→ **WORK ORDER**:
Exactly reproduce the lines from the top of the entries below through the line containing "Cartesian axes are", with both ends included.

━━━━

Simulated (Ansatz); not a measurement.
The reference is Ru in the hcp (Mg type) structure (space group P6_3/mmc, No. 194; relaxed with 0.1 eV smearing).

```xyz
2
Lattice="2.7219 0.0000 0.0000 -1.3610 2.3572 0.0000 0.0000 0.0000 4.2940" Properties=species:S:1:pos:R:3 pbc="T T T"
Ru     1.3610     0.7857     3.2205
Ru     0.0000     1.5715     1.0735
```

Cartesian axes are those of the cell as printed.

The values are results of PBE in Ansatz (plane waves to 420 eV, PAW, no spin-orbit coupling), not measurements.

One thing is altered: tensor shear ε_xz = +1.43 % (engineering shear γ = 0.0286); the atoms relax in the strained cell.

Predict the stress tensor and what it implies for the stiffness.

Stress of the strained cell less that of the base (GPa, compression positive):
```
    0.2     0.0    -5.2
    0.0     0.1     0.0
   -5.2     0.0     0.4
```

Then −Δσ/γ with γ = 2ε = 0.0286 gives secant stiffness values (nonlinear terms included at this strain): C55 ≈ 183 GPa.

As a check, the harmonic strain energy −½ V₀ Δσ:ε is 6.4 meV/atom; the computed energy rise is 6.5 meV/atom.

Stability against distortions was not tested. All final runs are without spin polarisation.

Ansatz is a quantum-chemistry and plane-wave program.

━━━━

→ **ANSWER BOX**:
Simulated (Ansatz); not a measurement.
The reference is Ru in the hcp (Mg type) structure (space group P6_3/mmc, No. 194; relaxed with 0.1 eV smearing).

```xyz
2
Lattice="2.7219 0.0000 0.0000 -1.3610 2.3572 0.0000 0.0000 0.0000 4.2940" Properties=species:S:1:pos:R:3 pbc="T T T"
Ru     1.3610     0.7857     3.2205
Ru     0.0000     1.5715     1.0735
```

Cartesian axes are those of the cell as printed.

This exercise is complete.